(ASSIGNMENT)
All of the entries are to be returned word for word.

(DATA RECORDS)
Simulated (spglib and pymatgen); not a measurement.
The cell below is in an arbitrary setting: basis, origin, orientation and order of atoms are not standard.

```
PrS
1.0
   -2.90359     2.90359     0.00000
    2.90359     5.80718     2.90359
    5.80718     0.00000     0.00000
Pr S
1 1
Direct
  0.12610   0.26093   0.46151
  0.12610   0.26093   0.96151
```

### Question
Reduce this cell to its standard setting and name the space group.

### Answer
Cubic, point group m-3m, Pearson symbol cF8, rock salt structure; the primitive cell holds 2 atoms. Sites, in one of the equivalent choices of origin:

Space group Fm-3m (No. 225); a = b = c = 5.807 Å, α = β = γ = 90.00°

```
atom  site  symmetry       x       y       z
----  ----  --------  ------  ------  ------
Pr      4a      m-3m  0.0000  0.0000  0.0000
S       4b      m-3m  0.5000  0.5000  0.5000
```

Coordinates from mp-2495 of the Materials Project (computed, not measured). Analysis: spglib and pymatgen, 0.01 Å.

(EXERCISE ANSWER)
Simulated (spglib and pymatgen); not a measurement.
The cell below is in an arbitrary setting: basis, origin, orientation and order of atoms are not standard.

```
PrS
1.0
   -2.90359     2.90359     0.00000
    2.90359     5.80718     2.90359
    5.80718     0.00000     0.00000
Pr S
1 1
Direct
  0.12610   0.26093   0.46151
  0.12610   0.26093   0.96151
```

### Question
Reduce this cell to its standard setting and name the space group.

### Answer
Cubic, point group m-3m, Pearson symbol cF8, rock salt structure; the primitive cell holds 2 atoms. Sites, in one of the equivalent choices of origin:

Space group Fm-3m (No. 225); a = b = c = 5.807 Å, α = β = γ = 90.00°

```
atom  site  symmetry       x       y       z
----  ----  --------  ------  ------  ------
Pr      4a      m-3m  0.0000  0.0000  0.0000
S       4b      m-3m  0.5000  0.5000  0.5000
```

Coordinates from mp-2495 of the Materials Project (computed, not measured). Analysis: spglib and pymatgen, 0.01 Å.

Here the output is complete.